-- Required action --
Every line from the first in the listing below to the line containing "Aim: how much" is to be repeated exactly, and no line past it.

-- Dataset excerpts --
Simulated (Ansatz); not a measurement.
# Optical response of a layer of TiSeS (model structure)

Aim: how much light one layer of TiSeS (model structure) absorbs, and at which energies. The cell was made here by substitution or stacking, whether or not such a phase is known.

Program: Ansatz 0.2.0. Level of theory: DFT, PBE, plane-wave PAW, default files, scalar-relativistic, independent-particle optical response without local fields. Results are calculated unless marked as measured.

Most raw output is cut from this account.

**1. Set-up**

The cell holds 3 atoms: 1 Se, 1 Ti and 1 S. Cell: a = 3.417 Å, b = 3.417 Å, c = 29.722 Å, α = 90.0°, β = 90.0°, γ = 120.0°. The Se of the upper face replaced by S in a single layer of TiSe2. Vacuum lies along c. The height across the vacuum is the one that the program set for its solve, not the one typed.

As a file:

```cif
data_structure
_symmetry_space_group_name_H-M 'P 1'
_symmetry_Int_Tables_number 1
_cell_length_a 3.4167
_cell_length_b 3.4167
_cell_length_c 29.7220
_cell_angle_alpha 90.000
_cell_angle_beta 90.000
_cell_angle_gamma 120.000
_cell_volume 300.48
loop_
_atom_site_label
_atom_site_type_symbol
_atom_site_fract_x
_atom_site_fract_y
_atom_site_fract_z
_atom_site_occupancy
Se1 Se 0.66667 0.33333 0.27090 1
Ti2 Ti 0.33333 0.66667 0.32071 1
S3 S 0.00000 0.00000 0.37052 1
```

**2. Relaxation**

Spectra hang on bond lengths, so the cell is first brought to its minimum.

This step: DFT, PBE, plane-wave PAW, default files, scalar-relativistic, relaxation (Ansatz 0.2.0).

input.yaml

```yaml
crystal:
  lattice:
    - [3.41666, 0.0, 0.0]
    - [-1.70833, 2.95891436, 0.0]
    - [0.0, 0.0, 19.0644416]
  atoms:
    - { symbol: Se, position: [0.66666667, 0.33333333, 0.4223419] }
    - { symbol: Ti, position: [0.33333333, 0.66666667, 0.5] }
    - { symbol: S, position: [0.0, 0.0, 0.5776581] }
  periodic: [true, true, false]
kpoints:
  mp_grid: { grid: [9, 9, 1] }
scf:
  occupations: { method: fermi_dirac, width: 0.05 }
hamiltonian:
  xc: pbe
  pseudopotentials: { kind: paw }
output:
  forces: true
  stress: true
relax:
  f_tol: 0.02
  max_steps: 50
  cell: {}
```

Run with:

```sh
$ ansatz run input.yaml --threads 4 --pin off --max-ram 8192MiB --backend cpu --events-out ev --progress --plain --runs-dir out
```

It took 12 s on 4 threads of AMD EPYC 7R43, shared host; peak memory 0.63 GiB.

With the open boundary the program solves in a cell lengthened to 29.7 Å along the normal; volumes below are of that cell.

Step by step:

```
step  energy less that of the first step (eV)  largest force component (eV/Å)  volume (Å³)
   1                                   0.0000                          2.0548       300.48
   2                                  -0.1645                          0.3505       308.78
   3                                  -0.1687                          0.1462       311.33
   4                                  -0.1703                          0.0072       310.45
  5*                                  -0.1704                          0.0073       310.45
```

-- Task output --
Simulated (Ansatz); not a measurement.
# Optical response of a layer of TiSeS (model structure)

Aim: how much light one layer of TiSeS (model structure) absorbs, and at which energies. The cell was made here by substitution or stacking, whether or not such a phase is known.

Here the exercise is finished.